_Provided data_
· · · · · · ·
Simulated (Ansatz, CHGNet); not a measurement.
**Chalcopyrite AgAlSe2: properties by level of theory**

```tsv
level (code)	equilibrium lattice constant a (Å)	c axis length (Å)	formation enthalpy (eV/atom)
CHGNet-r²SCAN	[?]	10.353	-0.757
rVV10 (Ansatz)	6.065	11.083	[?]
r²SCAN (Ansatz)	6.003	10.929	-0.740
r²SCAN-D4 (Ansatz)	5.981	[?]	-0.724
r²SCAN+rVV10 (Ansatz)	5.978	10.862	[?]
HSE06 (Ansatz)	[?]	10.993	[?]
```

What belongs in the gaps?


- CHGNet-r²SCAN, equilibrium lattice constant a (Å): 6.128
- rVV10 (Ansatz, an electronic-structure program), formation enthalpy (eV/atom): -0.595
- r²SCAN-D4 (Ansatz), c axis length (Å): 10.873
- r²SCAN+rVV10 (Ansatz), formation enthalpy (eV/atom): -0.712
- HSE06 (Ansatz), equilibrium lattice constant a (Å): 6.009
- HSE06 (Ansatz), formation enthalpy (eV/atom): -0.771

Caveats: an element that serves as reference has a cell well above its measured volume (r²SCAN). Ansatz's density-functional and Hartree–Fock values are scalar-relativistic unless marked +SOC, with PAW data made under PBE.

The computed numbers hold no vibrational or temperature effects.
· · · · · · ·

_Requirement_
All lines from the opening of the records through the line where "- HSE06 (Ansatz), formation" occurs are to be output verbatim. No other line belongs in the answer.

_Exercise response_
Simulated (Ansatz, CHGNet); not a measurement.
**Chalcopyrite AgAlSe2: properties by level of theory**

```tsv
level (code)	equilibrium lattice constant a (Å)	c axis length (Å)	formation enthalpy (eV/atom)
CHGNet-r²SCAN	[?]	10.353	-0.757
rVV10 (Ansatz)	6.065	11.083	[?]
r²SCAN (Ansatz)	6.003	10.929	-0.740
r²SCAN-D4 (Ansatz)	5.981	[?]	-0.724
r²SCAN+rVV10 (Ansatz)	5.978	10.862	[?]
HSE06 (Ansatz)	[?]	10.993	[?]
```

What belongs in the gaps?


- CHGNet-r²SCAN, equilibrium lattice constant a (Å): 6.128
- rVV10 (Ansatz, an electronic-structure program), formation enthalpy (eV/atom): -0.595
- r²SCAN-D4 (Ansatz), c axis length (Å): 10.873
- r²SCAN+rVV10 (Ansatz), formation enthalpy (eV/atom): -0.712
- HSE06 (Ansatz), equilibrium lattice constant a (Å): 6.009
- HSE06 (Ansatz), formation enthalpy (eV/atom): -0.771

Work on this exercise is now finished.